*****

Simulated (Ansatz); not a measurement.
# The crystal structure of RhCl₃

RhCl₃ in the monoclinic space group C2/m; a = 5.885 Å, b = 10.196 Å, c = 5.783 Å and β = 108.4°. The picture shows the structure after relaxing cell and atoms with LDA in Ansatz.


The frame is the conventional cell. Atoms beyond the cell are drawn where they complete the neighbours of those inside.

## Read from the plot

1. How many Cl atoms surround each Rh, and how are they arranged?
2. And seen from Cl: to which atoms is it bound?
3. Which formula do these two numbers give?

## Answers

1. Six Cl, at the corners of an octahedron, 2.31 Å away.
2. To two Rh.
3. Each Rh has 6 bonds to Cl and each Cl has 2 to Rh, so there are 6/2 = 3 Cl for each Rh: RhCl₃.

*****

**ACTION ITEM**: What is needed here is an exact transcription of the records above.

**TASK OUTPUT**:
Simulated (Ansatz); not a measurement.
# The crystal structure of RhCl₃

RhCl₃ in the monoclinic space group C2/m; a = 5.885 Å, b = 10.196 Å, c = 5.783 Å and β = 108.4°. The picture shows the structure after relaxing cell and atoms with LDA in Ansatz.


The frame is the conventional cell. Atoms beyond the cell are drawn where they complete the neighbours of those inside.

## Read from the plot

1. How many Cl atoms surround each Rh, and how are they arranged?
2. And seen from Cl: to which atoms is it bound?
3. Which formula do these two numbers give?

## Answers

1. Six Cl, at the corners of an octahedron, 2.31 Å away.
2. To two Rh.
3. Each Rh has 6 bonds to Cl and each Cl has 2 to Rh, so there are 6/2 = 3 Cl for each Rh: RhCl₃.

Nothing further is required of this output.